WORK ORDER: Reproduce all the entries precisely.

(Beginning of PROVIDED RECORDS)
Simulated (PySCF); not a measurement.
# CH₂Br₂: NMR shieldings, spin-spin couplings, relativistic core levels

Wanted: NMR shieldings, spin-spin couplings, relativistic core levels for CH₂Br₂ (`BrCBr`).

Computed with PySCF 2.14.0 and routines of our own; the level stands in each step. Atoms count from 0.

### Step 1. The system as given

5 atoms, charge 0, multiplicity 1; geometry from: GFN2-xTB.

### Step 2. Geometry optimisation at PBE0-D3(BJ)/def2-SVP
(End of PROVIDED RECORDS)

ANSWER BOX:
Simulated (PySCF); not a measurement.
# CH₂Br₂: NMR shieldings, spin-spin couplings, relativistic core levels

Wanted: NMR shieldings, spin-spin couplings, relativistic core levels for CH₂Br₂ (`BrCBr`).

Computed with PySCF 2.14.0 and routines of our own; the level stands in each step. Atoms count from 0.

### Step 1. The system as given

5 atoms, charge 0, multiplicity 1; geometry from: GFN2-xTB.

### Step 2. Geometry optimisation at PBE0-D3(BJ)/def2-SVP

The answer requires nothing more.